* **Supplied data**:
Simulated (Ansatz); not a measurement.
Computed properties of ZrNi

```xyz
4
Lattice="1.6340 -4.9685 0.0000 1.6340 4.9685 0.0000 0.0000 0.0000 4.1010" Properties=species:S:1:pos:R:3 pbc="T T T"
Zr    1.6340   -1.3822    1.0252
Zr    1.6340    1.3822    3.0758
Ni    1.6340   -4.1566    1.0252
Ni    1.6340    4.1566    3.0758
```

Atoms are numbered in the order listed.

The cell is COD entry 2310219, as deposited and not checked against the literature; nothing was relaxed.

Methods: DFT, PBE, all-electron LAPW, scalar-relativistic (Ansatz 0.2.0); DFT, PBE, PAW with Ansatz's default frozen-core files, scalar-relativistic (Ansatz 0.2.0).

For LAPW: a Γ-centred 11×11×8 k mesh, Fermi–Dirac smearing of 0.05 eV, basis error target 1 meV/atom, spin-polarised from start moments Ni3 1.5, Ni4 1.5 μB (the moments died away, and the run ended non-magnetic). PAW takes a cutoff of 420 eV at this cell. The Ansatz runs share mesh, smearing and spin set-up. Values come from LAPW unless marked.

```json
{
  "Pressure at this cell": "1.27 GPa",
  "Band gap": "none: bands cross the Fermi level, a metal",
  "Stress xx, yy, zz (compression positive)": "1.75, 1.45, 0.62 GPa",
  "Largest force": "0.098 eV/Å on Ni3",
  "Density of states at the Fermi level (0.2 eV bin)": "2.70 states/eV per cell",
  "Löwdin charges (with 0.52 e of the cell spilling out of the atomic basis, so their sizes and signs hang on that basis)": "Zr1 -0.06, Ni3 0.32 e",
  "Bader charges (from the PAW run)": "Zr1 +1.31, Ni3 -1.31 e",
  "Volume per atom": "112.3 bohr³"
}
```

* **Task item**: Each line from the beginning of the listing up to the line where "The cell is" appears needs to be given again exactly; please add nothing else.

* **Worked solution**:
Simulated (Ansatz); not a measurement.
Computed properties of ZrNi

```xyz
4
Lattice="1.6340 -4.9685 0.0000 1.6340 4.9685 0.0000 0.0000 0.0000 4.1010" Properties=species:S:1:pos:R:3 pbc="T T T"
Zr    1.6340   -1.3822    1.0252
Zr    1.6340    1.3822    3.0758
Ni    1.6340   -4.1566    1.0252
Ni    1.6340    4.1566    3.0758
```

Atoms are numbered in the order listed.

The cell is COD entry 2310219, as deposited and not checked against the literature; nothing was relaxed.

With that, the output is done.